> _Given information_:
* * * * * * *
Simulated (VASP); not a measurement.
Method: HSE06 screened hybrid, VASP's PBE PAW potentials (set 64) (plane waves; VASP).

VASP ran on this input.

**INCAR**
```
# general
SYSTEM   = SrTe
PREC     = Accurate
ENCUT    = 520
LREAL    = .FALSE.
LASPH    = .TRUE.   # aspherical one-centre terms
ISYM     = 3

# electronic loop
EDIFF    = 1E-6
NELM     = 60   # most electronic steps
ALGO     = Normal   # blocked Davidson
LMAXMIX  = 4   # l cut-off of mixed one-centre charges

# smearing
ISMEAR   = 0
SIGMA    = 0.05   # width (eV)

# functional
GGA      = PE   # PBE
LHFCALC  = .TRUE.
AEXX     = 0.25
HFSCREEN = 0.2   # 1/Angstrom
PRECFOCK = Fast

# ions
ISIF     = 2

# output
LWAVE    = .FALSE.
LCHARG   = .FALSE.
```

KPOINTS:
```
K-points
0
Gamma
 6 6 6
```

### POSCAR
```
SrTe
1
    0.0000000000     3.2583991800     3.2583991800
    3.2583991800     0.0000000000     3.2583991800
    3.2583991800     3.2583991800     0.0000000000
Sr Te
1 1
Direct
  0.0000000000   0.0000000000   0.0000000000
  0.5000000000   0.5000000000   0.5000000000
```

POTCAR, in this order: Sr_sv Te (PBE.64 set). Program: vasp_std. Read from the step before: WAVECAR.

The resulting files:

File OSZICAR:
* * * * * * *

> _Brief_: Repeat all of the material, exactly as it reads.

> _Response_:
Simulated (VASP); not a measurement.
Method: HSE06 screened hybrid, VASP's PBE PAW potentials (set 64) (plane waves; VASP).

VASP ran on this input.

**INCAR**
```
# general
SYSTEM   = SrTe
PREC     = Accurate
ENCUT    = 520
LREAL    = .FALSE.
LASPH    = .TRUE.   # aspherical one-centre terms
ISYM     = 3

# electronic loop
EDIFF    = 1E-6
NELM     = 60   # most electronic steps
ALGO     = Normal   # blocked Davidson
LMAXMIX  = 4   # l cut-off of mixed one-centre charges

# smearing
ISMEAR   = 0
SIGMA    = 0.05   # width (eV)

# functional
GGA      = PE   # PBE
LHFCALC  = .TRUE.
AEXX     = 0.25
HFSCREEN = 0.2   # 1/Angstrom
PRECFOCK = Fast

# ions
ISIF     = 2

# output
LWAVE    = .FALSE.
LCHARG   = .FALSE.
```

KPOINTS:
```
K-points
0
Gamma
 6 6 6
```

### POSCAR
```
SrTe
1
    0.0000000000     3.2583991800     3.2583991800
    3.2583991800     0.0000000000     3.2583991800
    3.2583991800     3.2583991800     0.0000000000
Sr Te
1 1
Direct
  0.0000000000   0.0000000000   0.0000000000
  0.5000000000   0.5000000000   0.5000000000
```

POTCAR, in this order: Sr_sv Te (PBE.64 set). Program: vasp_std. Read from the step before: WAVECAR.

The resulting files:

File OSZICAR:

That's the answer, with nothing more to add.